> _Source data_
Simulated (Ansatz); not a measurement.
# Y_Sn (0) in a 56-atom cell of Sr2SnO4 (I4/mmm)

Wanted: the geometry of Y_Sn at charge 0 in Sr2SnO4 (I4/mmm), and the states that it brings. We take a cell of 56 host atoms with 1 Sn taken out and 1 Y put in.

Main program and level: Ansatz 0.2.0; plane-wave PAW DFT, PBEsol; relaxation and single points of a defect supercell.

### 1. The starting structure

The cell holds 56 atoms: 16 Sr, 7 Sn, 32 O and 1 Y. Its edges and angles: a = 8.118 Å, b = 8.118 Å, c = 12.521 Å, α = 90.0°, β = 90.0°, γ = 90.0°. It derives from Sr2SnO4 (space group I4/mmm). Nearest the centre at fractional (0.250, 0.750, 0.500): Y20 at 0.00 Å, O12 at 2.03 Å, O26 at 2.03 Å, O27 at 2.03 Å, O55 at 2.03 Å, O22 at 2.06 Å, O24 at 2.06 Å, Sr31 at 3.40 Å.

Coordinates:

> _Work order_
Copy the data once more. Leave nothing out.

> _Problem solution_
Simulated (Ansatz); not a measurement.
# Y_Sn (0) in a 56-atom cell of Sr2SnO4 (I4/mmm)

Wanted: the geometry of Y_Sn at charge 0 in Sr2SnO4 (I4/mmm), and the states that it brings. We take a cell of 56 host atoms with 1 Sn taken out and 1 Y put in.

Main program and level: Ansatz 0.2.0; plane-wave PAW DFT, PBEsol; relaxation and single points of a defect supercell.

### 1. The starting structure

The cell holds 56 atoms: 16 Sr, 7 Sn, 32 O and 1 Y. Its edges and angles: a = 8.118 Å, b = 8.118 Å, c = 12.521 Å, α = 90.0°, β = 90.0°, γ = 90.0°. It derives from Sr2SnO4 (space group I4/mmm). Nearest the centre at fractional (0.250, 0.750, 0.500): Y20 at 0.00 Å, O12 at 2.03 Å, O26 at 2.03 Å, O27 at 2.03 Å, O55 at 2.03 Å, O22 at 2.06 Å, O24 at 2.06 Å, Sr31 at 3.40 Å.

Coordinates:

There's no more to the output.